ACTIVITY: Retype every entry exactly, character for character.

ENTRIES SUPPLIED:
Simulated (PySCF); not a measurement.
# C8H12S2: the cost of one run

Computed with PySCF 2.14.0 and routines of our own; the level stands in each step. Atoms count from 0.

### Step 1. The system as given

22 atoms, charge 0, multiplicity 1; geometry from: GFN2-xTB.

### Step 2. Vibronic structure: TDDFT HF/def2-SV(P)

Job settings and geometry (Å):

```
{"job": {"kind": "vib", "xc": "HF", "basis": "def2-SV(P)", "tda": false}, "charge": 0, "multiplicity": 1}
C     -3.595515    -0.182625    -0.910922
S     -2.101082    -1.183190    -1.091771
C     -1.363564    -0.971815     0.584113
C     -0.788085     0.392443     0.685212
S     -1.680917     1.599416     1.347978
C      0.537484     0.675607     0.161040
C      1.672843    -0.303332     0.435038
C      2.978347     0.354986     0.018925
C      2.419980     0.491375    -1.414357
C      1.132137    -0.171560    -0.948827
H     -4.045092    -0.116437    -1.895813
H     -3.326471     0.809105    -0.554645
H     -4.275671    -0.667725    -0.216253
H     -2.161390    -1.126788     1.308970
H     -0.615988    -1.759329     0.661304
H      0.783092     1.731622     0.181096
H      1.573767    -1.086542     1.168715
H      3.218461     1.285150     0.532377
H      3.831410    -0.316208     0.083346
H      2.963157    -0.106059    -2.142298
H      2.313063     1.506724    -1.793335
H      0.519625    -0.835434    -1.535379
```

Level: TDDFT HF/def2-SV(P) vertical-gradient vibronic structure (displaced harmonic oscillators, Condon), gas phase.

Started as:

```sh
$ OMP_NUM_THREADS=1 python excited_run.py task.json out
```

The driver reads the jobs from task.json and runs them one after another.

EXERCISE RESULT:
Simulated (PySCF); not a measurement.
# C8H12S2: the cost of one run

Computed with PySCF 2.14.0 and routines of our own; the level stands in each step. Atoms count from 0.

### Step 1. The system as given

22 atoms, charge 0, multiplicity 1; geometry from: GFN2-xTB.

### Step 2. Vibronic structure: TDDFT HF/def2-SV(P)

Job settings and geometry (Å):

```
{"job": {"kind": "vib", "xc": "HF", "basis": "def2-SV(P)", "tda": false}, "charge": 0, "multiplicity": 1}
C     -3.595515    -0.182625    -0.910922
S     -2.101082    -1.183190    -1.091771
C     -1.363564    -0.971815     0.584113
C     -0.788085     0.392443     0.685212
S     -1.680917     1.599416     1.347978
C      0.537484     0.675607     0.161040
C      1.672843    -0.303332     0.435038
C      2.978347     0.354986     0.018925
C      2.419980     0.491375    -1.414357
C      1.132137    -0.171560    -0.948827
H     -4.045092    -0.116437    -1.895813
H     -3.326471     0.809105    -0.554645
H     -4.275671    -0.667725    -0.216253
H     -2.161390    -1.126788     1.308970
H     -0.615988    -1.759329     0.661304
H      0.783092     1.731622     0.181096
H      1.573767    -1.086542     1.168715
H      3.218461     1.285150     0.532377
H      3.831410    -0.316208     0.083346
H      2.963157    -0.106059    -2.142298
H      2.313063     1.506724    -1.793335
H      0.519625    -0.835434    -1.535379
```

Level: TDDFT HF/def2-SV(P) vertical-gradient vibronic structure (displaced harmonic oscillators, Condon), gas phase.

Started as:

```sh
$ OMP_NUM_THREADS=1 python excited_run.py task.json out
```

The driver reads the jobs from task.json and runs them one after another.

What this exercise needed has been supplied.